■ **Material shown**:
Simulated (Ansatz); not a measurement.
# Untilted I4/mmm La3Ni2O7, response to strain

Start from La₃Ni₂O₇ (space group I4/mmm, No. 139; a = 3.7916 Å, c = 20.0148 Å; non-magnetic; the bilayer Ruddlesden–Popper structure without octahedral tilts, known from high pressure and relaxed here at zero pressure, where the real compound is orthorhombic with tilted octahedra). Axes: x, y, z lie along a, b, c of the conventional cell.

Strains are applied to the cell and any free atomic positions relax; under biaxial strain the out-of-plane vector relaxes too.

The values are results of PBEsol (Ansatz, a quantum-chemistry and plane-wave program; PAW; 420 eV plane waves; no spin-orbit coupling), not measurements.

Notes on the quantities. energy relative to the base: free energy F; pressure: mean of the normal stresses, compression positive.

■ **Work item**: Every line from the first entry to the line containing "# Untilted I4/mmm" should be transcribed exactly, and nothing beyond it.

■ **Task result**:
Simulated (Ansatz); not a measurement.
# Untilted I4/mmm La3Ni2O7, response to strain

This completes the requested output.